Work item: Up to and including the line with "Geometry: PBE0-D3(BJ)/def2-SVP.", please set down the entries below exactly, starting from the first line.

─── Recorded information ───

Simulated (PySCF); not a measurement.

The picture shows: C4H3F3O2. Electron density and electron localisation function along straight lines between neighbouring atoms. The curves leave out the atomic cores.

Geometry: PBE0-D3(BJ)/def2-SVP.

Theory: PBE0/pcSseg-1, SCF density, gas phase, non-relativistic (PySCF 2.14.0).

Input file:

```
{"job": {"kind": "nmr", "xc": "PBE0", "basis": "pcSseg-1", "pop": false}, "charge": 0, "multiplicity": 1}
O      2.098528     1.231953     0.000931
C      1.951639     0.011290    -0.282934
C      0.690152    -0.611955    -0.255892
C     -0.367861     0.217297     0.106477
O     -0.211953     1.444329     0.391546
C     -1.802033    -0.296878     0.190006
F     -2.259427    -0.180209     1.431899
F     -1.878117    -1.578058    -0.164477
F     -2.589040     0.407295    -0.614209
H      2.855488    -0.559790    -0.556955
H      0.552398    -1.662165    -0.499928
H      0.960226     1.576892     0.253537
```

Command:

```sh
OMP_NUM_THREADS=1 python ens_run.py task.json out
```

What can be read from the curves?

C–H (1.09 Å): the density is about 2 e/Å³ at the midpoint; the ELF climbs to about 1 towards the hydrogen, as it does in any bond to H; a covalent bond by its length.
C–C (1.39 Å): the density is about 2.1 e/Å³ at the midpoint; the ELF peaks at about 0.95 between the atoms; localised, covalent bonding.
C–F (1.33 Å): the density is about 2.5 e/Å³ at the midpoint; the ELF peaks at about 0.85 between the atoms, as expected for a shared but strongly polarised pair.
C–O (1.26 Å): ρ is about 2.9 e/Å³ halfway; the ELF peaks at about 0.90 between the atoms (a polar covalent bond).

───

Exercise answer:
Simulated (PySCF); not a measurement.

The picture shows: C4H3F3O2. Electron density and electron localisation function along straight lines between neighbouring atoms. The curves leave out the atomic cores.

Geometry: PBE0-D3(BJ)/def2-SVP.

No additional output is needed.